SUPPLIED RECORDS:
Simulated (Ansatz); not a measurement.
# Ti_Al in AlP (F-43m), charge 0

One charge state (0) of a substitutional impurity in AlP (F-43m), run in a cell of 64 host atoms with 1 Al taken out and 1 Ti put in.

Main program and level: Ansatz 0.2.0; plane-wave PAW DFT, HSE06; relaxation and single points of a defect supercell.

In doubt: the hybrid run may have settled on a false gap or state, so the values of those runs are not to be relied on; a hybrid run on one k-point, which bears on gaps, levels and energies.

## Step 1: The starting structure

EXERCISE: All the material, top to bottom: write it out again precisely.

EXERCISE RESPONSE:
Simulated (Ansatz); not a measurement.
# Ti_Al in AlP (F-43m), charge 0

One charge state (0) of a substitutional impurity in AlP (F-43m), run in a cell of 64 host atoms with 1 Al taken out and 1 Ti put in.

Main program and level: Ansatz 0.2.0; plane-wave PAW DFT, HSE06; relaxation and single points of a defect supercell.

In doubt: the hybrid run may have settled on a false gap or state, so the values of those runs are not to be relied on; a hybrid run on one k-point, which bears on gaps, levels and energies.

## Step 1: The starting structure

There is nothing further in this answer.